## [Brief]
Would you repeat exactly the part of the listing below that runs from the line containing "BeS (wurtzite, space" down to the line containing "Space group P6_3mc", inclusive, and nothing else?

[Provided data — start]
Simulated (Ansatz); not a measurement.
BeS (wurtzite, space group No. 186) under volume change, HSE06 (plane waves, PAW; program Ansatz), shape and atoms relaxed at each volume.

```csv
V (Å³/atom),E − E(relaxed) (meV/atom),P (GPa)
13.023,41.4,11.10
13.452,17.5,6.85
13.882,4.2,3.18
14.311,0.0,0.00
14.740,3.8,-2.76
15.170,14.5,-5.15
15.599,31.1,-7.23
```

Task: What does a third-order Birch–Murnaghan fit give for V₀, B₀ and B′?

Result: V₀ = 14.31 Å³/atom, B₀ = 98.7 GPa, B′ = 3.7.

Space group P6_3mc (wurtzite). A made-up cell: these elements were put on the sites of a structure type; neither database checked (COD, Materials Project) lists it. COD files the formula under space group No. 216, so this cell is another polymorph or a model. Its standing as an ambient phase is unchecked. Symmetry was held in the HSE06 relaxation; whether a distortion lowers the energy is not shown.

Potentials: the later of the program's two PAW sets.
[Provided data — finish]

## [Exercise response]
BeS (wurtzite, space group No. 186) under volume change, HSE06 (plane waves, PAW; program Ansatz), shape and atoms relaxed at each volume.

```csv
V (Å³/atom),E − E(relaxed) (meV/atom),P (GPa)
13.023,41.4,11.10
13.452,17.5,6.85
13.882,4.2,3.18
14.311,0.0,0.00
14.740,3.8,-2.76
15.170,14.5,-5.15
15.599,31.1,-7.23
```

Task: What does a third-order Birch–Murnaghan fit give for V₀, B₀ and B′?

Result: V₀ = 14.31 Å³/atom, B₀ = 98.7 GPa, B′ = 3.7.

Space group P6_3mc (wurtzite). A made-up cell: these elements were put on the sites of a structure type; neither database checked (COD, Materials Project) lists it. COD files the formula under space group No. 216, so this cell is another polymorph or a model. Its standing as an ambient phase is unchecked. Symmetry was held in the HSE06 relaxation; whether a distortion lowers the energy is not shown.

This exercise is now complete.